######

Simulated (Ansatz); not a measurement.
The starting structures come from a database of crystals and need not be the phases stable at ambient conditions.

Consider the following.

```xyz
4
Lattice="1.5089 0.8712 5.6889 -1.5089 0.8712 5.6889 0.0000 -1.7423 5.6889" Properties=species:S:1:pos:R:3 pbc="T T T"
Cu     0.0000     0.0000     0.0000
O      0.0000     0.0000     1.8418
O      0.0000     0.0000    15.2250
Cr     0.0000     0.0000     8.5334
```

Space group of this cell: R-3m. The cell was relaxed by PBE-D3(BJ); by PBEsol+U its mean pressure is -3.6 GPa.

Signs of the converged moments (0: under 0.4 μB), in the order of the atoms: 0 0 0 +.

######

Write out every entry again, keeping each line exactly the same.

#### WRITTEN ANSWER:
Simulated (Ansatz); not a measurement.
The starting structures come from a database of crystals and need not be the phases stable at ambient conditions.

Consider the following.

```xyz
4
Lattice="1.5089 0.8712 5.6889 -1.5089 0.8712 5.6889 0.0000 -1.7423 5.6889" Properties=species:S:1:pos:R:3 pbc="T T T"
Cu     0.0000     0.0000     0.0000
O      0.0000     0.0000     1.8418
O      0.0000     0.0000    15.2250
Cr     0.0000     0.0000     8.5334
```

Space group of this cell: R-3m. The cell was relaxed by PBE-D3(BJ); by PBEsol+U its mean pressure is -3.6 GPa.

Signs of the converged moments (0: under 0.4 μB), in the order of the atoms: 0 0 0 +.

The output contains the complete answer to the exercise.